▶ Material supplied
+ + + + +

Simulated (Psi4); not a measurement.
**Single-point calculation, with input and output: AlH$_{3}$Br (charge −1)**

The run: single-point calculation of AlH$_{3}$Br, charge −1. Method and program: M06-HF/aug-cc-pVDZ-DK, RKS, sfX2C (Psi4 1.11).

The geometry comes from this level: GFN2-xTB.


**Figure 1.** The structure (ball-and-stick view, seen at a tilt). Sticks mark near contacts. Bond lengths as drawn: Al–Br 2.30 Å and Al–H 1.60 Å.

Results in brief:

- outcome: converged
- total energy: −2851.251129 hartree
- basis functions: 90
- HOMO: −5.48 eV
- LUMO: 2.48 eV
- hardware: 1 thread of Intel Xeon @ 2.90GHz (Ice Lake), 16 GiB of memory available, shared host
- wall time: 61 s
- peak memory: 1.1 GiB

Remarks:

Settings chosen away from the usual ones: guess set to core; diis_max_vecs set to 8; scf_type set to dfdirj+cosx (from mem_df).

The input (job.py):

+ + + + +

▶ Task item
Retype the records above in full, with no differences.

▶ Exercise output
Simulated (Psi4); not a measurement.
**Single-point calculation, with input and output: AlH$_{3}$Br (charge −1)**

The run: single-point calculation of AlH$_{3}$Br, charge −1. Method and program: M06-HF/aug-cc-pVDZ-DK, RKS, sfX2C (Psi4 1.11).

The geometry comes from this level: GFN2-xTB.


**Figure 1.** The structure (ball-and-stick view, seen at a tilt). Sticks mark near contacts. Bond lengths as drawn: Al–Br 2.30 Å and Al–H 1.60 Å.

Results in brief:

- outcome: converged
- total energy: −2851.251129 hartree
- basis functions: 90
- HOMO: −5.48 eV
- LUMO: 2.48 eV
- hardware: 1 thread of Intel Xeon @ 2.90GHz (Ice Lake), 16 GiB of memory available, shared host
- wall time: 61 s
- peak memory: 1.1 GiB

Remarks:

Settings chosen away from the usual ones: guess set to core; diis_max_vecs set to 8; scf_type set to dfdirj+cosx (from mem_df).

The input (job.py):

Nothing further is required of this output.